BEGIN Stored data
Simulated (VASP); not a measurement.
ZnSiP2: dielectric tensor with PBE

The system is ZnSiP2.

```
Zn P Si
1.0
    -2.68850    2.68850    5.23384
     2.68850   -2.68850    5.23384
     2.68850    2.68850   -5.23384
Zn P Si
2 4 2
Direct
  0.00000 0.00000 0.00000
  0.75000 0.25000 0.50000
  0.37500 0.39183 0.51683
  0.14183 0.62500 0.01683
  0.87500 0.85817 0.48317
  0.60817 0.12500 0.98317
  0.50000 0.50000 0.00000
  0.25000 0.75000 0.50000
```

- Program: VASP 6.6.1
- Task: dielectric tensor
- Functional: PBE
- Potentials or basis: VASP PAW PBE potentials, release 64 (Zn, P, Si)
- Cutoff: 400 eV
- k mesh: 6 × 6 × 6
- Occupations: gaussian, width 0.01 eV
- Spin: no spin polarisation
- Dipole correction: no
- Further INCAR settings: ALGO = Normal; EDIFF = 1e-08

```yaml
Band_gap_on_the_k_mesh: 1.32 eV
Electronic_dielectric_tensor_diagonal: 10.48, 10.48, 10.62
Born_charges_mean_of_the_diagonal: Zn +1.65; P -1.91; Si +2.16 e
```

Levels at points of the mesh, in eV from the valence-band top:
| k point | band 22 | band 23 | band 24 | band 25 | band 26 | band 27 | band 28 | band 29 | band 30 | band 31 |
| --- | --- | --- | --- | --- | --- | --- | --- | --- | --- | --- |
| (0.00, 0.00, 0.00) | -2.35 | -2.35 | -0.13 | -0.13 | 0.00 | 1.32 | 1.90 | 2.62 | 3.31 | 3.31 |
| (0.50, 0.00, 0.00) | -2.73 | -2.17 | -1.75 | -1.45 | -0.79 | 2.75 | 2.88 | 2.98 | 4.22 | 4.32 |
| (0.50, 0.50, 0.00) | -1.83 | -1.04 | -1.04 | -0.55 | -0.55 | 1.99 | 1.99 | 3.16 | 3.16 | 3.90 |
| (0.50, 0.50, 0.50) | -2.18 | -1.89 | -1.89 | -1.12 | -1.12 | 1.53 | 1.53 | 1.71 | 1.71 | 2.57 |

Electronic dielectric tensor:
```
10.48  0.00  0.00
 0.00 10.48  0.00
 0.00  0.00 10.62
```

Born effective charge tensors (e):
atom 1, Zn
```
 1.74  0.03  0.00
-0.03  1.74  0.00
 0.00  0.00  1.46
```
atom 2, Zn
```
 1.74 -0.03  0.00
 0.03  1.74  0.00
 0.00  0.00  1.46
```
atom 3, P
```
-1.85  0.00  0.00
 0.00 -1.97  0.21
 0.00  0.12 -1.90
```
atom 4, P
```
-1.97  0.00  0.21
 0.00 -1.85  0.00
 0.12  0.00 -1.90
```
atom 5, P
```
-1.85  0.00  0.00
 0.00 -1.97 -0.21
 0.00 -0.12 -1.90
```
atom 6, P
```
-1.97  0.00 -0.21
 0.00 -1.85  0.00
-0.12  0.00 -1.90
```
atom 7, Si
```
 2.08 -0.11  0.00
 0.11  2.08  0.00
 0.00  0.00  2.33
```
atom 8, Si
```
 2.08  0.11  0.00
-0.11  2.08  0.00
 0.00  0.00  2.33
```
END Stored data

Work instruction: Output, please, only the lines running from the start of the entries through the line that contains "- Functional: PBE", including both of those lines.

Written response:
Simulated (VASP); not a measurement.
ZnSiP2: dielectric tensor with PBE

The system is ZnSiP2.

```
Zn P Si
1.0
    -2.68850    2.68850    5.23384
     2.68850   -2.68850    5.23384
     2.68850    2.68850   -5.23384
Zn P Si
2 4 2
Direct
  0.00000 0.00000 0.00000
  0.75000 0.25000 0.50000
  0.37500 0.39183 0.51683
  0.14183 0.62500 0.01683
  0.87500 0.85817 0.48317
  0.60817 0.12500 0.98317
  0.50000 0.50000 0.00000
  0.25000 0.75000 0.50000
```

- Program: VASP 6.6.1
- Task: dielectric tensor
- Functional: PBE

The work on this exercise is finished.